Activity:
Transcribe the entire listing faithfully; every line must match the original.

Data under study:
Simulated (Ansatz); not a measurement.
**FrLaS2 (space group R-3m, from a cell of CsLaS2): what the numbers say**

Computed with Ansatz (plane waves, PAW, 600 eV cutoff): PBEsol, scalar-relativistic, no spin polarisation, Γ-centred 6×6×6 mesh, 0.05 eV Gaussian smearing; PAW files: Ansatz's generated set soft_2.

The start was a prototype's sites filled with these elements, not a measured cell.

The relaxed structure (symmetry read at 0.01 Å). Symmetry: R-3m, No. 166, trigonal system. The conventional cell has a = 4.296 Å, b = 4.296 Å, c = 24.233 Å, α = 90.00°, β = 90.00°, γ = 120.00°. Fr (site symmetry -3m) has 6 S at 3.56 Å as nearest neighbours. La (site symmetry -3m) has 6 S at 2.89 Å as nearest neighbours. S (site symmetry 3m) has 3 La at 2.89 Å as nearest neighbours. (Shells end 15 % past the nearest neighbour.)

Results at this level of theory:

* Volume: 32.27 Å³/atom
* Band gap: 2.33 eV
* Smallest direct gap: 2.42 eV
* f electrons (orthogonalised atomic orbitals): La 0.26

Result:
Simulated (Ansatz); not a measurement.
**FrLaS2 (space group R-3m, from a cell of CsLaS2): what the numbers say**

Computed with Ansatz (plane waves, PAW, 600 eV cutoff): PBEsol, scalar-relativistic, no spin polarisation, Γ-centred 6×6×6 mesh, 0.05 eV Gaussian smearing; PAW files: Ansatz's generated set soft_2.

The start was a prototype's sites filled with these elements, not a measured cell.

The relaxed structure (symmetry read at 0.01 Å). Symmetry: R-3m, No. 166, trigonal system. The conventional cell has a = 4.296 Å, b = 4.296 Å, c = 24.233 Å, α = 90.00°, β = 90.00°, γ = 120.00°. Fr (site symmetry -3m) has 6 S at 3.56 Å as nearest neighbours. La (site symmetry -3m) has 6 S at 2.89 Å as nearest neighbours. S (site symmetry 3m) has 3 La at 2.89 Å as nearest neighbours. (Shells end 15 % past the nearest neighbour.)

Results at this level of theory:

* Volume: 32.27 Å³/atom
* Band gap: 2.33 eV
* Smallest direct gap: 2.42 eV
* f electrons (orthogonalised atomic orbitals): La 0.26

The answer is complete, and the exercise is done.